....

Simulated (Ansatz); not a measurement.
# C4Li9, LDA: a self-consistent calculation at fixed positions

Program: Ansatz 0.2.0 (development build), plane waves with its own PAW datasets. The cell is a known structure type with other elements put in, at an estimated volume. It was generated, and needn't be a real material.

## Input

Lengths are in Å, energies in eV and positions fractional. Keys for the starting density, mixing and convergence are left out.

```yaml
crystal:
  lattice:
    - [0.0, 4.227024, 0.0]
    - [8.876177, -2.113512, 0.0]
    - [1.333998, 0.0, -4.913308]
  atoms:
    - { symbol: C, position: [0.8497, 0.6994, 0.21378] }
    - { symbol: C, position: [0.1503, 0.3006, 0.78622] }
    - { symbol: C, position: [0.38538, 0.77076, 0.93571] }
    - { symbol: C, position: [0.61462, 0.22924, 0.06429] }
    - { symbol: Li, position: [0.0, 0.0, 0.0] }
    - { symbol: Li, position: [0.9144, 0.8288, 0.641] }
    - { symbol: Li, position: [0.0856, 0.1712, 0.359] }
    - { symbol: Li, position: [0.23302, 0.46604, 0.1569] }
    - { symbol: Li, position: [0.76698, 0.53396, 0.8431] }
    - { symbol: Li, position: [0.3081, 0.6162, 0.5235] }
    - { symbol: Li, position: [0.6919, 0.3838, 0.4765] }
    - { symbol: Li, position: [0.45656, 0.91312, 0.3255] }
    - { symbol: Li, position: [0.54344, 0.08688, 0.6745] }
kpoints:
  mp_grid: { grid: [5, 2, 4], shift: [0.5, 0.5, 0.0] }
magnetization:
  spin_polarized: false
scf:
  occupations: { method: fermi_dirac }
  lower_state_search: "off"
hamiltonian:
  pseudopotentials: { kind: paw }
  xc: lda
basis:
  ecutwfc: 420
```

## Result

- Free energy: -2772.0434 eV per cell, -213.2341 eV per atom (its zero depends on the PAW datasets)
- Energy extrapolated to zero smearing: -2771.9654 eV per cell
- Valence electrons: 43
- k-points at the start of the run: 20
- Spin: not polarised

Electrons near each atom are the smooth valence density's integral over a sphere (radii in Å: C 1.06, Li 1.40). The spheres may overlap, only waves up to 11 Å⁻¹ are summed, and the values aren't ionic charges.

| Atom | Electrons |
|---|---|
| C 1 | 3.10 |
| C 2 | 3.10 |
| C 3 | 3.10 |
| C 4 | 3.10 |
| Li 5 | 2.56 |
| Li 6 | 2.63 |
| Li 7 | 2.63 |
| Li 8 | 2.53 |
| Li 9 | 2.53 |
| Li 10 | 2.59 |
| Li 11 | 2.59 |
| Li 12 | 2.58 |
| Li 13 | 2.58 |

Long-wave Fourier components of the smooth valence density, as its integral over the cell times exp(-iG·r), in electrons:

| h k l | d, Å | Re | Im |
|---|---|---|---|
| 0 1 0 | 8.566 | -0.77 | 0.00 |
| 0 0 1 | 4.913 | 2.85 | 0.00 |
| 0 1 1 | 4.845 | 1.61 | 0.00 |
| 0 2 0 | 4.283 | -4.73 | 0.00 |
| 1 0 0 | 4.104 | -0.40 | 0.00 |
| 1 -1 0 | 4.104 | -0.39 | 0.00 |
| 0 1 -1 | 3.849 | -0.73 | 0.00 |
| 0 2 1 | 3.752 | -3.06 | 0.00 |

....

In the entries above, find the line with "Atom | Electrons |" and the line with "-0.73 | 0.00 |", then set down exactly those two and every line between them, nothing else.

| Atom | Electrons |
|---|---|
| C 1 | 3.10 |
| C 2 | 3.10 |
| C 3 | 3.10 |
| C 4 | 3.10 |
| Li 5 | 2.56 |
| Li 6 | 2.63 |
| Li 7 | 2.63 |
| Li 8 | 2.53 |
| Li 9 | 2.53 |
| Li 10 | 2.59 |
| Li 11 | 2.59 |
| Li 12 | 2.58 |
| Li 13 | 2.58 |

Long-wave Fourier components of the smooth valence density, as its integral over the cell times exp(-iG·r), in electrons:

| h k l | d, Å | Re | Im |
|---|---|---|---|
| 0 1 0 | 8.566 | -0.77 | 0.00 |
| 0 0 1 | 4.913 | 2.85 | 0.00 |
| 0 1 1 | 4.845 | 1.61 | 0.00 |
| 0 2 0 | 4.283 | -4.73 | 0.00 |
| 1 0 0 | 4.104 | -0.40 | 0.00 |
| 1 -1 0 | 4.104 | -0.39 | 0.00 |
| 0 1 -1 | 3.849 | -0.73 | 0.00 |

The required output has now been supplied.